Work task »
Please write out each entry exactly as it appears.

Given records »
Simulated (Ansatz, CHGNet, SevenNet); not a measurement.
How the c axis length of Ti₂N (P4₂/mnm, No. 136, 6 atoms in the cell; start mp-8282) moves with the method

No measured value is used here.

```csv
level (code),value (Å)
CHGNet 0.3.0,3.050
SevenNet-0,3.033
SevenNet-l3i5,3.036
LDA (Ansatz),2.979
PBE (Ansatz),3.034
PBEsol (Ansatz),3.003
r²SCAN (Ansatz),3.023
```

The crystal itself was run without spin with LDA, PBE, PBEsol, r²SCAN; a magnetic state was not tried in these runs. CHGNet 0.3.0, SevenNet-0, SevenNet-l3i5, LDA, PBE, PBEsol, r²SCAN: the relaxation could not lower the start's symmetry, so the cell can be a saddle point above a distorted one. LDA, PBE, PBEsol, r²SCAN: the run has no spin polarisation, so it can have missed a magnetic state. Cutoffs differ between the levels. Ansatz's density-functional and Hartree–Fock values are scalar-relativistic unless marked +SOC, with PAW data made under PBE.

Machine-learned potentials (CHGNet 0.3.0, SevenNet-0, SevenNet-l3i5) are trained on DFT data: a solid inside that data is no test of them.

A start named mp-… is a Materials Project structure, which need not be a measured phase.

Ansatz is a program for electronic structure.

Answer space »
Simulated (Ansatz, CHGNet, SevenNet); not a measurement.
How the c axis length of Ti₂N (P4₂/mnm, No. 136, 6 atoms in the cell; start mp-8282) moves with the method

No measured value is used here.

```csv
level (code),value (Å)
CHGNet 0.3.0,3.050
SevenNet-0,3.033
SevenNet-l3i5,3.036
LDA (Ansatz),2.979
PBE (Ansatz),3.034
PBEsol (Ansatz),3.003
r²SCAN (Ansatz),3.023
```

The crystal itself was run without spin with LDA, PBE, PBEsol, r²SCAN; a magnetic state was not tried in these runs. CHGNet 0.3.0, SevenNet-0, SevenNet-l3i5, LDA, PBE, PBEsol, r²SCAN: the relaxation could not lower the start's symmetry, so the cell can be a saddle point above a distorted one. LDA, PBE, PBEsol, r²SCAN: the run has no spin polarisation, so it can have missed a magnetic state. Cutoffs differ between the levels. Ansatz's density-functional and Hartree–Fock values are scalar-relativistic unless marked +SOC, with PAW data made under PBE.

Machine-learned potentials (CHGNet 0.3.0, SevenNet-0, SevenNet-l3i5) are trained on DFT data: a solid inside that data is no test of them.

A start named mp-… is a Materials Project structure, which need not be a measured phase.

Ansatz is a program for electronic structure.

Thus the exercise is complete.